Work request:
From the data below, set down exactly the lines between the one holding "# Geometry relaxation of ZnSe (part 1 of 2)" and the one holding "Figure 1. The", inclusive, and no others.

# # #
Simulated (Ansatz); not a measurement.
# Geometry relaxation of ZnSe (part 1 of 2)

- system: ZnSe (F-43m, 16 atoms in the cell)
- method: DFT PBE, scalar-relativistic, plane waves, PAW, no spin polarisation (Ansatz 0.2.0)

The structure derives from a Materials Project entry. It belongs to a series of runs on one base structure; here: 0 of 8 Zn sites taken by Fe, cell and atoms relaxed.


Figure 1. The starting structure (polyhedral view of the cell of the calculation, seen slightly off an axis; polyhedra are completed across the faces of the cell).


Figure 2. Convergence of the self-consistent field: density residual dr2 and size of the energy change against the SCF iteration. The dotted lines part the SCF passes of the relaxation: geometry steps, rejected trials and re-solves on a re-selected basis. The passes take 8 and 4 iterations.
# # #

Worked solution:
# Geometry relaxation of ZnSe (part 1 of 2)

- system: ZnSe (F-43m, 16 atoms in the cell)
- method: DFT PBE, scalar-relativistic, plane waves, PAW, no spin polarisation (Ansatz 0.2.0)

The structure derives from a Materials Project entry. It belongs to a series of runs on one base structure; here: 0 of 8 Zn sites taken by Fe, cell and atoms relaxed.


Figure 1. The starting structure (polyhedral view of the cell of the calculation, seen slightly off an axis; polyhedra are completed across the faces of the cell).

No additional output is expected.